### WORK TASK
Please repeat each line of the data exactly, with nothing left out.

Content starts
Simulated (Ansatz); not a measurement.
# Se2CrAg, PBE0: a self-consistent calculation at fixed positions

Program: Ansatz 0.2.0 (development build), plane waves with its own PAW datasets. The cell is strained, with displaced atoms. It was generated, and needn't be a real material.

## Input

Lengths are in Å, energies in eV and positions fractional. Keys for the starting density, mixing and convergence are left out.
Content ends

### RESPONSE
Simulated (Ansatz); not a measurement.
# Se2CrAg, PBE0: a self-consistent calculation at fixed positions

Program: Ansatz 0.2.0 (development build), plane waves with its own PAW datasets. The cell is strained, with displaced atoms. It was generated, and needn't be a real material.

## Input

Lengths are in Å, energies in eV and positions fractional. Keys for the starting density, mixing and convergence are left out.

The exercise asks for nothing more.